Supplied data:

● ● ● ● ● ● ●

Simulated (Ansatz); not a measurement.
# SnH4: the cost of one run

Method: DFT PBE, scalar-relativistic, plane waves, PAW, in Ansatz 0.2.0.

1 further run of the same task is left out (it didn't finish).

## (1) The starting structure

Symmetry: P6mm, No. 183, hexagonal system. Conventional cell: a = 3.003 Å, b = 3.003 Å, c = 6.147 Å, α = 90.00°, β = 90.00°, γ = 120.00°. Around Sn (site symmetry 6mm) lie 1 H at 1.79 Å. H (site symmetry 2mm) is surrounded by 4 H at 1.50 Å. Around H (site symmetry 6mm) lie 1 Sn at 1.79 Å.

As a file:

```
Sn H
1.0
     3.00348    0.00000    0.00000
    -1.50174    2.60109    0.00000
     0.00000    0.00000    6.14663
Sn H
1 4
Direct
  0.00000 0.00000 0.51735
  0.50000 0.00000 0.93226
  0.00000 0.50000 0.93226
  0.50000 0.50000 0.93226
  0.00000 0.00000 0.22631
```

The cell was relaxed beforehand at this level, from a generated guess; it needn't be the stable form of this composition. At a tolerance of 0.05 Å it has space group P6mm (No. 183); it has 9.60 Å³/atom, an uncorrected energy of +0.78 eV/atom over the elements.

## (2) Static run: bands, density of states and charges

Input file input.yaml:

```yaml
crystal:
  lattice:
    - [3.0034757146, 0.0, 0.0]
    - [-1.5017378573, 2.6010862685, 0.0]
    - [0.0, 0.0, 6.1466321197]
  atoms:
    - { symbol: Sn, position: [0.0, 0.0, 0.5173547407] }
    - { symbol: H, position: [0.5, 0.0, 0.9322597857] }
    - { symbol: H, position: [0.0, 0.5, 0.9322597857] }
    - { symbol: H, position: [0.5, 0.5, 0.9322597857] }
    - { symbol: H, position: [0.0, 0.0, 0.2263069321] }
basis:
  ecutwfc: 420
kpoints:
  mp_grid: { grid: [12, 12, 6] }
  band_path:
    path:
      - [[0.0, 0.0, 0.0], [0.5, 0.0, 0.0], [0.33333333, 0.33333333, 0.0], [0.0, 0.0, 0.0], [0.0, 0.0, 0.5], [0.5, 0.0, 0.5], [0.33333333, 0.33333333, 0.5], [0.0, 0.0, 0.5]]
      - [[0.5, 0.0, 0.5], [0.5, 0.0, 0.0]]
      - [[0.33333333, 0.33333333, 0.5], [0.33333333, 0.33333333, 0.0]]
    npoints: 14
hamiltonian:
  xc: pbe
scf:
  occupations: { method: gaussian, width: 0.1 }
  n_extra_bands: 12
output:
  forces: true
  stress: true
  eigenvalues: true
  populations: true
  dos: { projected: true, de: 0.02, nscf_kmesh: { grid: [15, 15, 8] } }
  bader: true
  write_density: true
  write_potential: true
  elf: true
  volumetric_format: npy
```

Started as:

● ● ● ● ● ● ●

Assignment: Word for word, restate the listing above from its first line to the line with "The cell was", keeping both.

Exercise answer:
Simulated (Ansatz); not a measurement.
# SnH4: the cost of one run

Method: DFT PBE, scalar-relativistic, plane waves, PAW, in Ansatz 0.2.0.

1 further run of the same task is left out (it didn't finish).

## (1) The starting structure

Symmetry: P6mm, No. 183, hexagonal system. Conventional cell: a = 3.003 Å, b = 3.003 Å, c = 6.147 Å, α = 90.00°, β = 90.00°, γ = 120.00°. Around Sn (site symmetry 6mm) lie 1 H at 1.79 Å. H (site symmetry 2mm) is surrounded by 4 H at 1.50 Å. Around H (site symmetry 6mm) lie 1 Sn at 1.79 Å.

As a file:

```
Sn H
1.0
     3.00348    0.00000    0.00000
    -1.50174    2.60109    0.00000
     0.00000    0.00000    6.14663
Sn H
1 4
Direct
  0.00000 0.00000 0.51735
  0.50000 0.00000 0.93226
  0.00000 0.50000 0.93226
  0.50000 0.50000 0.93226
  0.00000 0.00000 0.22631
```

The cell was relaxed beforehand at this level, from a generated guess; it needn't be the stable form of this composition. At a tolerance of 0.05 Å it has space group P6mm (No. 183); it has 9.60 Å³/atom, an uncorrected energy of +0.78 eV/atom over the elements.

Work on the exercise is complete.